◆ **EXERCISE**
Transcribe the data exactly, stopping after the "0.000 | 12 | 22 |" line.

· · · · ·

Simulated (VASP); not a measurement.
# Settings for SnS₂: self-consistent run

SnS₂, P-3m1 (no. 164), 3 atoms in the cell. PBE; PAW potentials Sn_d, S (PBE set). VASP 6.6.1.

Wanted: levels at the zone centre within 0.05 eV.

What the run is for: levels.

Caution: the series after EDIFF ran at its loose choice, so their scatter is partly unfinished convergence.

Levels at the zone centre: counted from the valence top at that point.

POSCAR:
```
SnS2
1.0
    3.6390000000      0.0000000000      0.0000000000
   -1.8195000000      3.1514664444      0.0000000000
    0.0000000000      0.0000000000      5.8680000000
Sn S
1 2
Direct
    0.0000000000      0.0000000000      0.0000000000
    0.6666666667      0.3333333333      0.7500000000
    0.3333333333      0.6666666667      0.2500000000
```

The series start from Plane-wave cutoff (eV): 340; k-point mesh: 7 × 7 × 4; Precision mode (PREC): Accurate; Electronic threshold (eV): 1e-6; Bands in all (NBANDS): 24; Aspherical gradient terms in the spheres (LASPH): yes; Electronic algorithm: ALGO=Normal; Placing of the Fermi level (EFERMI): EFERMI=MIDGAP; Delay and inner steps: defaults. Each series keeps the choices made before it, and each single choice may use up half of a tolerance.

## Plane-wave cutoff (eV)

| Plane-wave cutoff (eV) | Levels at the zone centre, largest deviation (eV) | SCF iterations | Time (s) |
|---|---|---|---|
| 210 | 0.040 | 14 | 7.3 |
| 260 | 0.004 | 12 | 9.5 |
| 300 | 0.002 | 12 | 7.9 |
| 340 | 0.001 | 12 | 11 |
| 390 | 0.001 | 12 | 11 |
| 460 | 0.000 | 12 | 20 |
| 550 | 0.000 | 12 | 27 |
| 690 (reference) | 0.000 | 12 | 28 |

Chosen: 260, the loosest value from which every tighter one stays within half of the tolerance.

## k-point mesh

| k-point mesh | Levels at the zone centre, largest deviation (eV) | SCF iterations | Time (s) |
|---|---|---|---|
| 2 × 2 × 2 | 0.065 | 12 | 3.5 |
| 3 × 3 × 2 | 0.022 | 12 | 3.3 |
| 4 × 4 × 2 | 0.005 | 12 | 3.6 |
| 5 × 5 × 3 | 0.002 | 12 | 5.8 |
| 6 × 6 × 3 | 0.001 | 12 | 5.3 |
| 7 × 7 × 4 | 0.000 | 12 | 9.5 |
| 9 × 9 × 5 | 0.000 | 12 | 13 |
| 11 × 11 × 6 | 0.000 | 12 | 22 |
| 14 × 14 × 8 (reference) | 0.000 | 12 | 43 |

· · · · ·

◆ **ANSWER SPACE**
Simulated (VASP); not a measurement.
# Settings for SnS₂: self-consistent run

SnS₂, P-3m1 (no. 164), 3 atoms in the cell. PBE; PAW potentials Sn_d, S (PBE set). VASP 6.6.1.

Wanted: levels at the zone centre within 0.05 eV.

What the run is for: levels.

Caution: the series after EDIFF ran at its loose choice, so their scatter is partly unfinished convergence.

Levels at the zone centre: counted from the valence top at that point.

POSCAR:
```
SnS2
1.0
    3.6390000000      0.0000000000      0.0000000000
   -1.8195000000      3.1514664444      0.0000000000
    0.0000000000      0.0000000000      5.8680000000
Sn S
1 2
Direct
    0.0000000000      0.0000000000      0.0000000000
    0.6666666667      0.3333333333      0.7500000000
    0.3333333333      0.6666666667      0.2500000000
```

The series start from Plane-wave cutoff (eV): 340; k-point mesh: 7 × 7 × 4; Precision mode (PREC): Accurate; Electronic threshold (eV): 1e-6; Bands in all (NBANDS): 24; Aspherical gradient terms in the spheres (LASPH): yes; Electronic algorithm: ALGO=Normal; Placing of the Fermi level (EFERMI): EFERMI=MIDGAP; Delay and inner steps: defaults. Each series keeps the choices made before it, and each single choice may use up half of a tolerance.

## Plane-wave cutoff (eV)

| Plane-wave cutoff (eV) | Levels at the zone centre, largest deviation (eV) | SCF iterations | Time (s) |
|---|---|---|---|
| 210 | 0.040 | 14 | 7.3 |
| 260 | 0.004 | 12 | 9.5 |
| 300 | 0.002 | 12 | 7.9 |
| 340 | 0.001 | 12 | 11 |
| 390 | 0.001 | 12 | 11 |
| 460 | 0.000 | 12 | 20 |
| 550 | 0.000 | 12 | 27 |
| 690 (reference) | 0.000 | 12 | 28 |

Chosen: 260, the loosest value from which every tighter one stays within half of the tolerance.

## k-point mesh

| k-point mesh | Levels at the zone centre, largest deviation (eV) | SCF iterations | Time (s) |
|---|---|---|---|
| 2 × 2 × 2 | 0.065 | 12 | 3.5 |
| 3 × 3 × 2 | 0.022 | 12 | 3.3 |
| 4 × 4 × 2 | 0.005 | 12 | 3.6 |
| 5 × 5 × 3 | 0.002 | 12 | 5.8 |
| 6 × 6 × 3 | 0.001 | 12 | 5.3 |
| 7 × 7 × 4 | 0.000 | 12 | 9.5 |
| 9 × 9 × 5 | 0.000 | 12 | 13 |
| 11 × 11 × 6 | 0.000 | 12 | 22 |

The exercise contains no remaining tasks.